▶ _Work item_:
The lines from the start of the records through the one containing "### Step 1. The starting structure" are to be transcribed exactly, and nothing else.

▶ _Records shown_:
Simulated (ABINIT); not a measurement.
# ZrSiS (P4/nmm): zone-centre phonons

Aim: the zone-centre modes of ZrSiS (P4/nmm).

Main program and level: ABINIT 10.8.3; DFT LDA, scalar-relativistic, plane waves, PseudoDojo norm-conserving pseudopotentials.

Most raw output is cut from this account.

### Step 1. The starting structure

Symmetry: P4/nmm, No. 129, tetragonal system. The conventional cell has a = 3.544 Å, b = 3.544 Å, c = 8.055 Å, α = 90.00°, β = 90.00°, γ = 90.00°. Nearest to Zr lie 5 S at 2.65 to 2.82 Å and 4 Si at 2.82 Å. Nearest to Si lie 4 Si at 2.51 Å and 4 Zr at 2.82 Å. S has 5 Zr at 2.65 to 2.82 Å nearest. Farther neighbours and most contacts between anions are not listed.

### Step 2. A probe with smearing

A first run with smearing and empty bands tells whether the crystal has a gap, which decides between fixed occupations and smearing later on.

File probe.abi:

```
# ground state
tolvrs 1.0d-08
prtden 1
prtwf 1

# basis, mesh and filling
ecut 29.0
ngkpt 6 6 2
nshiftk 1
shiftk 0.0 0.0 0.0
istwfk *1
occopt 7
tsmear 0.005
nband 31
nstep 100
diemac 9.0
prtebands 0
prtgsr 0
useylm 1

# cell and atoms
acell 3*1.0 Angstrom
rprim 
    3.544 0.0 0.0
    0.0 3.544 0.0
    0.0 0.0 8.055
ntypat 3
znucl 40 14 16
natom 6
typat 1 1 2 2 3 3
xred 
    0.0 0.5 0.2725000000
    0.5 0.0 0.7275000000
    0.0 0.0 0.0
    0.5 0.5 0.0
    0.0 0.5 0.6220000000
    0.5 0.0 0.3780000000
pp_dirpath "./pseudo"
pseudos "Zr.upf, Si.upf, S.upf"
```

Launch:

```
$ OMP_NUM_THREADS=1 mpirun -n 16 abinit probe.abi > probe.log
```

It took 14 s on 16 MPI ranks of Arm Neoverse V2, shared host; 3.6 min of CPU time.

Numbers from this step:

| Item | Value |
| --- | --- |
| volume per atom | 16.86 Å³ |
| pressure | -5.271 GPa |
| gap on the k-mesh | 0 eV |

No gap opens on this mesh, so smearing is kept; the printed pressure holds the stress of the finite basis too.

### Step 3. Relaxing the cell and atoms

▶ _Answer box_:
Simulated (ABINIT); not a measurement.
# ZrSiS (P4/nmm): zone-centre phonons

Aim: the zone-centre modes of ZrSiS (P4/nmm).

Main program and level: ABINIT 10.8.3; DFT LDA, scalar-relativistic, plane waves, PseudoDojo norm-conserving pseudopotentials.

Most raw output is cut from this account.

### Step 1. The starting structure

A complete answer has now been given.